#### ASSIGNMENT
In the records below, begin at the line containing "Solution. ionic strength 0.0110 mol/kgw." and end at the line containing "Solution. Ca+2 81 %, CaSO4 19 % of the Ca."; quote every line in that span exactly, including both boundary lines, and no others.

BEGIN EXCERPTED DATA

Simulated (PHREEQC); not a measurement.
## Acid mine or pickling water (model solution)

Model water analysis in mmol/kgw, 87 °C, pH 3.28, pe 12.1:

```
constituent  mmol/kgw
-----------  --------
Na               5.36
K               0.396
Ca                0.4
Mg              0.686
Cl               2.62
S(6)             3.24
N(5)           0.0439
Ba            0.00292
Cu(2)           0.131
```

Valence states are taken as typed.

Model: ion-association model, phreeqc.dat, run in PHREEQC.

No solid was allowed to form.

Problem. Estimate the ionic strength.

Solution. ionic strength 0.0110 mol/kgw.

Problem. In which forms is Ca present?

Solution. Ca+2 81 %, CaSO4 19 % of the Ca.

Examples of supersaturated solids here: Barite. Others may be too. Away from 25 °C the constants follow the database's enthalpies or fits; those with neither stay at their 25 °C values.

END EXCERPTED DATA

#### EXERCISE RESPONSE
Solution. ionic strength 0.0110 mol/kgw.

Problem. In which forms is Ca present?

Solution. Ca+2 81 %, CaSO4 19 % of the Ca.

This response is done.